# ASSIGNMENT
From the listing below, set down exactly the lines between the one holding "gradients with PBEsol**" and the one holding "field gradients |", inclusive. No other line is wanted.

# DATASET ENTRIES
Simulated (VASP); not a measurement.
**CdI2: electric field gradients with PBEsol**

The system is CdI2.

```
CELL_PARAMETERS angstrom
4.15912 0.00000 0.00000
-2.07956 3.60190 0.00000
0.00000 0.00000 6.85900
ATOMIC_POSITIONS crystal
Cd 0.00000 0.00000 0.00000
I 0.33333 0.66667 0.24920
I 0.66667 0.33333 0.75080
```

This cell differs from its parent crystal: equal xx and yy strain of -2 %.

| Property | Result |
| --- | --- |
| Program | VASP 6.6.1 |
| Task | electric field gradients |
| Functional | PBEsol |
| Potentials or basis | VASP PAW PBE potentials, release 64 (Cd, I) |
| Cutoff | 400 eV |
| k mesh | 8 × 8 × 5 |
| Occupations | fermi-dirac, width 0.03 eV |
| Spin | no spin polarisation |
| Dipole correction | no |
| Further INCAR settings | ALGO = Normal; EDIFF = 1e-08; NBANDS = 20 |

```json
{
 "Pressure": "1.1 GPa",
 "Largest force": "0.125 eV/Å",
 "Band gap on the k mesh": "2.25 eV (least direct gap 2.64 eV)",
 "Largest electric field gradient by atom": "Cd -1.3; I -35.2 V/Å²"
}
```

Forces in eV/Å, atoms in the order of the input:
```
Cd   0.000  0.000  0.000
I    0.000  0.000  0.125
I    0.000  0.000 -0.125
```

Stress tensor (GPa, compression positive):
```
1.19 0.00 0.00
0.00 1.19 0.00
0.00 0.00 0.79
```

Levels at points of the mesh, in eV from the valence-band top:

# EXERCISE SOLUTION
**CdI2: electric field gradients with PBEsol**

The system is CdI2.

```
CELL_PARAMETERS angstrom
4.15912 0.00000 0.00000
-2.07956 3.60190 0.00000
0.00000 0.00000 6.85900
ATOMIC_POSITIONS crystal
Cd 0.00000 0.00000 0.00000
I 0.33333 0.66667 0.24920
I 0.66667 0.33333 0.75080
```

This cell differs from its parent crystal: equal xx and yy strain of -2 %.

| Property | Result |
| --- | --- |
| Program | VASP 6.6.1 |
| Task | electric field gradients |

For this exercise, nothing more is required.